++++ Dataset content

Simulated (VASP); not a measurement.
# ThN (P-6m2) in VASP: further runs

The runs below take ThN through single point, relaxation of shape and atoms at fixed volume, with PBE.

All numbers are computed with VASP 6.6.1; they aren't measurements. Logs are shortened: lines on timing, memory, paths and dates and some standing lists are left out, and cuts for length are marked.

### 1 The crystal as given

++++++++

Please reproduce every line shown above, exactly as written.

Simulated (VASP); not a measurement.
# ThN (P-6m2) in VASP: further runs

The runs below take ThN through single point, relaxation of shape and atoms at fixed volume, with PBE.

All numbers are computed with VASP 6.6.1; they aren't measurements. Logs are shortened: lines on timing, memory, paths and dates and some standing lists are left out, and cuts for length are marked.

### 1 The crystal as given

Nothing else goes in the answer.